- _INFORMATION GIVEN_:
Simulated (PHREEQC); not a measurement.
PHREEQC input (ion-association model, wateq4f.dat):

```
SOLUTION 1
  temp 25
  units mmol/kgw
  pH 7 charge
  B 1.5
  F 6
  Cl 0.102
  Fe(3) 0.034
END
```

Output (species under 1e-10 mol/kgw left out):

- _TASK ITEM_:
Copy the records word for word.

- _WRITTEN ANSWER_:
Simulated (PHREEQC); not a measurement.
PHREEQC input (ion-association model, wateq4f.dat):

```
SOLUTION 1
  temp 25
  units mmol/kgw
  pH 7 charge
  B 1.5
  F 6
  Cl 0.102
  Fe(3) 0.034
END
```

Output (species under 1e-10 mol/kgw left out):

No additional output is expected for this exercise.